- **RECORDS SUPPLIED**
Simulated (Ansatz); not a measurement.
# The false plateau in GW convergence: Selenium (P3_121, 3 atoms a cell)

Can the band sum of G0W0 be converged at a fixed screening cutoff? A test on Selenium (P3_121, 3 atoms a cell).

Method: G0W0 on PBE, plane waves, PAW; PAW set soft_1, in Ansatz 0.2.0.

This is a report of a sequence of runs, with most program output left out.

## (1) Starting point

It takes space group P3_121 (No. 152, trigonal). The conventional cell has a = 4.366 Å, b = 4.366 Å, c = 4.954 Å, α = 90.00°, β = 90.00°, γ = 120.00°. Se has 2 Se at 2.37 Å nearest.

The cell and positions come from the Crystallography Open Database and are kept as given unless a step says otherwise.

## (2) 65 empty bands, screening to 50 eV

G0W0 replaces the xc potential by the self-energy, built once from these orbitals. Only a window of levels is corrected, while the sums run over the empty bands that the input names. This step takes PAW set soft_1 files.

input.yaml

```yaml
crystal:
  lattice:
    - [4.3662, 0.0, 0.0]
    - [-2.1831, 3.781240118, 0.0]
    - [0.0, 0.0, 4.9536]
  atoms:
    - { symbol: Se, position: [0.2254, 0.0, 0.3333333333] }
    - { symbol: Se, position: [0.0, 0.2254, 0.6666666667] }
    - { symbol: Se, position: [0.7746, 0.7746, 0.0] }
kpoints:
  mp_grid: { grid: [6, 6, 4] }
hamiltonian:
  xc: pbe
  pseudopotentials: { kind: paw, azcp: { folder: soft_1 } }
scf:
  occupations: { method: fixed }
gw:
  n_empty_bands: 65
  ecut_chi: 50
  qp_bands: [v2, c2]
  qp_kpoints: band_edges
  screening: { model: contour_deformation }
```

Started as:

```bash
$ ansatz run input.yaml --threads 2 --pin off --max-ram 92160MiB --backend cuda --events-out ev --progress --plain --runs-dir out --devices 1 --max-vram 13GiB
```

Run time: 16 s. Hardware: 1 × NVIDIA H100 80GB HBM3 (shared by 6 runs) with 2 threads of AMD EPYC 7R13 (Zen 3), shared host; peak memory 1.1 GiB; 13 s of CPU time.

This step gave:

- **BRIEF**
What you return must be the lines above that run from the line with "This is a report" to the line with "Run time: 16", inclusive, each copied exactly.

- **RESPONSE AREA**
This is a report of a sequence of runs, with most program output left out.

## (1) Starting point

It takes space group P3_121 (No. 152, trigonal). The conventional cell has a = 4.366 Å, b = 4.366 Å, c = 4.954 Å, α = 90.00°, β = 90.00°, γ = 120.00°. Se has 2 Se at 2.37 Å nearest.

The cell and positions come from the Crystallography Open Database and are kept as given unless a step says otherwise.

## (2) 65 empty bands, screening to 50 eV

G0W0 replaces the xc potential by the self-energy, built once from these orbitals. Only a window of levels is corrected, while the sums run over the empty bands that the input names. This step takes PAW set soft_1 files.

input.yaml

```yaml
crystal:
  lattice:
    - [4.3662, 0.0, 0.0]
    - [-2.1831, 3.781240118, 0.0]
    - [0.0, 0.0, 4.9536]
  atoms:
    - { symbol: Se, position: [0.2254, 0.0, 0.3333333333] }
    - { symbol: Se, position: [0.0, 0.2254, 0.6666666667] }
    - { symbol: Se, position: [0.7746, 0.7746, 0.0] }
kpoints:
  mp_grid: { grid: [6, 6, 4] }
hamiltonian:
  xc: pbe
  pseudopotentials: { kind: paw, azcp: { folder: soft_1 } }
scf:
  occupations: { method: fixed }
gw:
  n_empty_bands: 65
  ecut_chi: 50
  qp_bands: [v2, c2]
  qp_kpoints: band_edges
  screening: { model: contour_deformation }
```

Started as:

```bash
$ ansatz run input.yaml --threads 2 --pin off --max-ram 92160MiB --backend cuda --events-out ev --progress --plain --runs-dir out --devices 1 --max-vram 13GiB
```

Run time: 16 s. Hardware: 1 × NVIDIA H100 80GB HBM3 (shared by 6 runs) with 2 threads of AMD EPYC 7R13 (Zen 3), shared host; peak memory 1.1 GiB; 13 s of CPU time.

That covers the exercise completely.